• _ASSIGNMENT_:
Give the records back in full, exactly as they read.

• _GIVEN ENTRIES_:
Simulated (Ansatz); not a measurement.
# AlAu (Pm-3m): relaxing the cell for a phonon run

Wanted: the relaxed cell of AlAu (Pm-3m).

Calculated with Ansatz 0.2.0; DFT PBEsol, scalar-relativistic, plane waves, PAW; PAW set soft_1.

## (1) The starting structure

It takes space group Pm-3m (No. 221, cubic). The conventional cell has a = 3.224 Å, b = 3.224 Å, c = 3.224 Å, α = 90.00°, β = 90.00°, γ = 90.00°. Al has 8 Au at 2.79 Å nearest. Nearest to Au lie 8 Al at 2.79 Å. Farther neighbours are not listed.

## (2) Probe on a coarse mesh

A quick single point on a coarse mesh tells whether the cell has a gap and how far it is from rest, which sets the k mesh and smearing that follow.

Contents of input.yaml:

• _REPLY_:
Simulated (Ansatz); not a measurement.
# AlAu (Pm-3m): relaxing the cell for a phonon run

Wanted: the relaxed cell of AlAu (Pm-3m).

Calculated with Ansatz 0.2.0; DFT PBEsol, scalar-relativistic, plane waves, PAW; PAW set soft_1.

## (1) The starting structure

It takes space group Pm-3m (No. 221, cubic). The conventional cell has a = 3.224 Å, b = 3.224 Å, c = 3.224 Å, α = 90.00°, β = 90.00°, γ = 90.00°. Al has 8 Au at 2.79 Å nearest. Nearest to Au lie 8 Al at 2.79 Å. Farther neighbours are not listed.

## (2) Probe on a coarse mesh

A quick single point on a coarse mesh tells whether the cell has a gap and how far it is from rest, which sets the k mesh and smearing that follow.

Contents of input.yaml:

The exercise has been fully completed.